• **REQUIRED ACTION**
Output the entire listing below exactly as it stands.

• **EXTRACTED DATA**
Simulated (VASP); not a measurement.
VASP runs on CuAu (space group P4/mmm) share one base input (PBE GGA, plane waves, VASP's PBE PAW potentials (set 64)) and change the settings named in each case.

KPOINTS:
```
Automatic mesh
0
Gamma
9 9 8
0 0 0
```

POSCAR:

• **WRITTEN REPLY**
Simulated (VASP); not a measurement.
VASP runs on CuAu (space group P4/mmm) share one base input (PBE GGA, plane waves, VASP's PBE PAW potentials (set 64)) and change the settings named in each case.

KPOINTS:
```
Automatic mesh
0
Gamma
9 9 8
0 0 0
```

POSCAR:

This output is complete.